(Data extracts)
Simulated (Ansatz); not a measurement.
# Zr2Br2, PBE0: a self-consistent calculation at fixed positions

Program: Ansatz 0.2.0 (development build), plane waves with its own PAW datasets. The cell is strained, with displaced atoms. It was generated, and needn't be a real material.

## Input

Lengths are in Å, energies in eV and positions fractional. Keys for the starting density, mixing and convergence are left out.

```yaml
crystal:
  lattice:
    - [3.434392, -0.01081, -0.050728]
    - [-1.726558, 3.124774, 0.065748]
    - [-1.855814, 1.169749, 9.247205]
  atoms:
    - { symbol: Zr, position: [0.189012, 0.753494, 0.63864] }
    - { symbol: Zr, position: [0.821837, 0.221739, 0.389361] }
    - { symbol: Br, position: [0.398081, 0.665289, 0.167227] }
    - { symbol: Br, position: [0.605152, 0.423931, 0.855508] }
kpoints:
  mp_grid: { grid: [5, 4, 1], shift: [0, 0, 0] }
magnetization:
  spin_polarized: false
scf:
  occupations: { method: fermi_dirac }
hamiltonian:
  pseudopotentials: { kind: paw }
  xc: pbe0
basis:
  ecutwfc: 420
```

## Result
(End Data extracts)

### Exercise
Every line above should be written out again exactly as it stands.

### Exercise solution
Simulated (Ansatz); not a measurement.
# Zr2Br2, PBE0: a self-consistent calculation at fixed positions

Program: Ansatz 0.2.0 (development build), plane waves with its own PAW datasets. The cell is strained, with displaced atoms. It was generated, and needn't be a real material.

## Input

Lengths are in Å, energies in eV and positions fractional. Keys for the starting density, mixing and convergence are left out.

```yaml
crystal:
  lattice:
    - [3.434392, -0.01081, -0.050728]
    - [-1.726558, 3.124774, 0.065748]
    - [-1.855814, 1.169749, 9.247205]
  atoms:
    - { symbol: Zr, position: [0.189012, 0.753494, 0.63864] }
    - { symbol: Zr, position: [0.821837, 0.221739, 0.389361] }
    - { symbol: Br, position: [0.398081, 0.665289, 0.167227] }
    - { symbol: Br, position: [0.605152, 0.423931, 0.855508] }
kpoints:
  mp_grid: { grid: [5, 4, 1], shift: [0, 0, 0] }
magnetization:
  spin_polarized: false
scf:
  occupations: { method: fermi_dirac }
hamiltonian:
  pseudopotentials: { kind: paw }
  xc: pbe0
basis:
  ecutwfc: 420
```

## Result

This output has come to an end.